ASSIGNMENT: Everything from the first line of the entries through the line containing "- Free energy: -873.3165" is to be retyped exactly, and nothing beyond it.

☆ ☆ ☆ ☆
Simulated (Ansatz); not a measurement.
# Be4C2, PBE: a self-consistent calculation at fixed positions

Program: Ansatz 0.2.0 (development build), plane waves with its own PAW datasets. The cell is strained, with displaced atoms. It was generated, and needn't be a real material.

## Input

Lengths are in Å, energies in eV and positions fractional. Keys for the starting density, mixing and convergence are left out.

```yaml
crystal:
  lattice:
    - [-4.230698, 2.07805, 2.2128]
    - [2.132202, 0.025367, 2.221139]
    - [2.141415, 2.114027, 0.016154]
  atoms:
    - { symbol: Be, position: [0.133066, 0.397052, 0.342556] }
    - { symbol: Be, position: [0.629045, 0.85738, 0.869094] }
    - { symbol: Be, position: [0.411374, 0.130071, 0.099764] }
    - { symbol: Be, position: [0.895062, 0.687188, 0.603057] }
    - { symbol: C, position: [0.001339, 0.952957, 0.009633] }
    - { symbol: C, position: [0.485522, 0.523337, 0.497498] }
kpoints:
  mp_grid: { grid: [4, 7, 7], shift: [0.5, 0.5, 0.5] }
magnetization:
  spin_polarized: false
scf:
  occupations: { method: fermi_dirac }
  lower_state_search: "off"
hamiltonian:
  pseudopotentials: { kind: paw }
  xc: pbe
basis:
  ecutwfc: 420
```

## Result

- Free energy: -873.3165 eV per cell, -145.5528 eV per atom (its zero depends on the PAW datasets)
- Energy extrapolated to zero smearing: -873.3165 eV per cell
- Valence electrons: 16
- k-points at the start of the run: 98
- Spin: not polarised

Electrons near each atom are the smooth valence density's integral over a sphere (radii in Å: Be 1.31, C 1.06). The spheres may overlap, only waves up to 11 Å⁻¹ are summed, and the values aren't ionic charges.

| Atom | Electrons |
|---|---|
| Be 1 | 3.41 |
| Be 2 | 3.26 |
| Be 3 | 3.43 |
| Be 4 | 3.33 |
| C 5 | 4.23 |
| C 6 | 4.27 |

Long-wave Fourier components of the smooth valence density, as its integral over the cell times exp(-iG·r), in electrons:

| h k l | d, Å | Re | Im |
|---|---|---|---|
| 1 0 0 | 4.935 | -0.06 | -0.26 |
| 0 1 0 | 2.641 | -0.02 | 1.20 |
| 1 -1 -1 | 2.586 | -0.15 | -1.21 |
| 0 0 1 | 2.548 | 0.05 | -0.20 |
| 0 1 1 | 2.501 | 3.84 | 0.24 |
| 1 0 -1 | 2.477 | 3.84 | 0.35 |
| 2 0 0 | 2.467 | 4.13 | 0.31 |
☆ ☆ ☆ ☆

EXERCISE RESPONSE:
Simulated (Ansatz); not a measurement.
# Be4C2, PBE: a self-consistent calculation at fixed positions

Program: Ansatz 0.2.0 (development build), plane waves with its own PAW datasets. The cell is strained, with displaced atoms. It was generated, and needn't be a real material.

## Input

Lengths are in Å, energies in eV and positions fractional. Keys for the starting density, mixing and convergence are left out.

```yaml
crystal:
  lattice:
    - [-4.230698, 2.07805, 2.2128]
    - [2.132202, 0.025367, 2.221139]
    - [2.141415, 2.114027, 0.016154]
  atoms:
    - { symbol: Be, position: [0.133066, 0.397052, 0.342556] }
    - { symbol: Be, position: [0.629045, 0.85738, 0.869094] }
    - { symbol: Be, position: [0.411374, 0.130071, 0.099764] }
    - { symbol: Be, position: [0.895062, 0.687188, 0.603057] }
    - { symbol: C, position: [0.001339, 0.952957, 0.009633] }
    - { symbol: C, position: [0.485522, 0.523337, 0.497498] }
kpoints:
  mp_grid: { grid: [4, 7, 7], shift: [0.5, 0.5, 0.5] }
magnetization:
  spin_polarized: false
scf:
  occupations: { method: fermi_dirac }
  lower_state_search: "off"
hamiltonian:
  pseudopotentials: { kind: paw }
  xc: pbe
basis:
  ecutwfc: 420
```

## Result

- Free energy: -873.3165 eV per cell, -145.5528 eV per atom (its zero depends on the PAW datasets)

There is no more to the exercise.